- _Assigned task_:
From the records below, please repeat exactly the line that has "## H_P (−1) in a 54-atom cell of BP (F-43m)", the line that has "The cell holds", and every line between them, and nothing else.

- _Provided information_:
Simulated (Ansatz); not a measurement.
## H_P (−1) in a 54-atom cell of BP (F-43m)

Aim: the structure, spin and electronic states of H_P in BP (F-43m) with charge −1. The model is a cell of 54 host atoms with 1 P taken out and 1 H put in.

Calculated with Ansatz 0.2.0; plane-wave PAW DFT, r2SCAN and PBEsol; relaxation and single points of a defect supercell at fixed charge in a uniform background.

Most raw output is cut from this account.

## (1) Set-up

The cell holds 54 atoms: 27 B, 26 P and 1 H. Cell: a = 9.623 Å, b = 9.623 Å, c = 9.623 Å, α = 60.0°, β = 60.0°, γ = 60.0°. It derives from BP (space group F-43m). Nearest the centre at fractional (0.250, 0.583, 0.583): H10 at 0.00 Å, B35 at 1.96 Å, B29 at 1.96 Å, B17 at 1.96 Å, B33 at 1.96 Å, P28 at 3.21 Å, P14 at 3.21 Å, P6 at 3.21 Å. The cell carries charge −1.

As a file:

- _Solution_:
## H_P (−1) in a 54-atom cell of BP (F-43m)

Aim: the structure, spin and electronic states of H_P in BP (F-43m) with charge −1. The model is a cell of 54 host atoms with 1 P taken out and 1 H put in.

Calculated with Ansatz 0.2.0; plane-wave PAW DFT, r2SCAN and PBEsol; relaxation and single points of a defect supercell at fixed charge in a uniform background.

Most raw output is cut from this account.

## (1) Set-up

The cell holds 54 atoms: 27 B, 26 P and 1 H. Cell: a = 9.623 Å, b = 9.623 Å, c = 9.623 Å, α = 60.0°, β = 60.0°, γ = 60.0°. It derives from BP (space group F-43m). Nearest the centre at fractional (0.250, 0.583, 0.583): H10 at 0.00 Å, B35 at 1.96 Å, B29 at 1.96 Å, B17 at 1.96 Å, B33 at 1.96 Å, P28 at 3.21 Å, P14 at 3.21 Å, P6 at 3.21 Å. The cell carries charge −1.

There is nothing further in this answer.